======== Excerpted data ========

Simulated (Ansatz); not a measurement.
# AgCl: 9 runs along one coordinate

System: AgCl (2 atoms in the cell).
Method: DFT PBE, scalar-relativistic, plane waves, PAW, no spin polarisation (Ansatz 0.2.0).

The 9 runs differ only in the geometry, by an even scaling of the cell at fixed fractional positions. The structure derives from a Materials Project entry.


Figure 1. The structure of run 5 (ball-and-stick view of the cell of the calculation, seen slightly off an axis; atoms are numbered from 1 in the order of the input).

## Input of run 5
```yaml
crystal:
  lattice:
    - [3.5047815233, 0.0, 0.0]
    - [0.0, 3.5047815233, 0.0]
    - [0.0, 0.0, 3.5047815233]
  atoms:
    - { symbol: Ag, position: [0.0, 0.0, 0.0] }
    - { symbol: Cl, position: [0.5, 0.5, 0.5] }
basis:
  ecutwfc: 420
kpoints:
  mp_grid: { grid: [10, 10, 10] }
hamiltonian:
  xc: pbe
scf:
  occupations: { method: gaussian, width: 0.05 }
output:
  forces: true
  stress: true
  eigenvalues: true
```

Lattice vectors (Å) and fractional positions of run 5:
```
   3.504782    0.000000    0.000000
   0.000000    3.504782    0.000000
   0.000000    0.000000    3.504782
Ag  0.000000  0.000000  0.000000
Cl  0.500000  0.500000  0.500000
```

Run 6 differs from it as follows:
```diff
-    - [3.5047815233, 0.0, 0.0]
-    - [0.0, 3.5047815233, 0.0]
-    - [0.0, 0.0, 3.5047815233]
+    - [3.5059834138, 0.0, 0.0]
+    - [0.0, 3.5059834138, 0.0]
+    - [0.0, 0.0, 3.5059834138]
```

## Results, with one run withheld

========

— Work item —
Please output the complete listing without any alteration.

— Exercise result —
Simulated (Ansatz); not a measurement.
# AgCl: 9 runs along one coordinate

System: AgCl (2 atoms in the cell).
Method: DFT PBE, scalar-relativistic, plane waves, PAW, no spin polarisation (Ansatz 0.2.0).

The 9 runs differ only in the geometry, by an even scaling of the cell at fixed fractional positions. The structure derives from a Materials Project entry.


Figure 1. The structure of run 5 (ball-and-stick view of the cell of the calculation, seen slightly off an axis; atoms are numbered from 1 in the order of the input).

## Input of run 5
```yaml
crystal:
  lattice:
    - [3.5047815233, 0.0, 0.0]
    - [0.0, 3.5047815233, 0.0]
    - [0.0, 0.0, 3.5047815233]
  atoms:
    - { symbol: Ag, position: [0.0, 0.0, 0.0] }
    - { symbol: Cl, position: [0.5, 0.5, 0.5] }
basis:
  ecutwfc: 420
kpoints:
  mp_grid: { grid: [10, 10, 10] }
hamiltonian:
  xc: pbe
scf:
  occupations: { method: gaussian, width: 0.05 }
output:
  forces: true
  stress: true
  eigenvalues: true
```

Lattice vectors (Å) and fractional positions of run 5:
```
   3.504782    0.000000    0.000000
   0.000000    3.504782    0.000000
   0.000000    0.000000    3.504782
Ag  0.000000  0.000000  0.000000
Cl  0.500000  0.500000  0.500000
```

Run 6 differs from it as follows:
```diff
-    - [3.5047815233, 0.0, 0.0]
-    - [0.0, 3.5047815233, 0.0]
-    - [0.0, 0.0, 3.5047815233]
+    - [3.5059834138, 0.0, 0.0]
+    - [0.0, 3.5059834138, 0.0]
+    - [0.0, 0.0, 3.5059834138]
```

## Results, with one run withheld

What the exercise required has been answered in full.